________________________________________
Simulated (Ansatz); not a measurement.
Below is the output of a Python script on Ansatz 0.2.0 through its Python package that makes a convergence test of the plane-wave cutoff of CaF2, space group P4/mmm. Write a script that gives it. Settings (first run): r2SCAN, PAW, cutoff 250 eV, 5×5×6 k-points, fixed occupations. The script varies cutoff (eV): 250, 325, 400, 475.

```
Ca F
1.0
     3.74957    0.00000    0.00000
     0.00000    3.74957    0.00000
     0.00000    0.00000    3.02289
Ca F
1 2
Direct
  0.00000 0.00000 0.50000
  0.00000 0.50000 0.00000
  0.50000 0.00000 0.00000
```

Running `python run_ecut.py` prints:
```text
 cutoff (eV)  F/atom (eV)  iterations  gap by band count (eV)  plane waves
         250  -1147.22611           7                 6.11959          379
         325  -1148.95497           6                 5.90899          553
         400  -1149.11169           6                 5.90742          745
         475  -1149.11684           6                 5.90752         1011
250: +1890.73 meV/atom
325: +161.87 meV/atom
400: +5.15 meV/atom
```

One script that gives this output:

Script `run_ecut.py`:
________________________________________

▶ **EXERCISE**:
Type out the material again exactly as presented.

▶ **ANSWER SECTION**:
Simulated (Ansatz); not a measurement.
Below is the output of a Python script on Ansatz 0.2.0 through its Python package that makes a convergence test of the plane-wave cutoff of CaF2, space group P4/mmm. Write a script that gives it. Settings (first run): r2SCAN, PAW, cutoff 250 eV, 5×5×6 k-points, fixed occupations. The script varies cutoff (eV): 250, 325, 400, 475.

```
Ca F
1.0
     3.74957    0.00000    0.00000
     0.00000    3.74957    0.00000
     0.00000    0.00000    3.02289
Ca F
1 2
Direct
  0.00000 0.00000 0.50000
  0.00000 0.50000 0.00000
  0.50000 0.00000 0.00000
```

Running `python run_ecut.py` prints:
```text
 cutoff (eV)  F/atom (eV)  iterations  gap by band count (eV)  plane waves
         250  -1147.22611           7                 6.11959          379
         325  -1148.95497           6                 5.90899          553
         400  -1149.11169           6                 5.90742          745
         475  -1149.11684           6                 5.90752         1011
250: +1890.73 meV/atom
325: +161.87 meV/atom
400: +5.15 meV/atom
```

One script that gives this output:

Script `run_ecut.py`:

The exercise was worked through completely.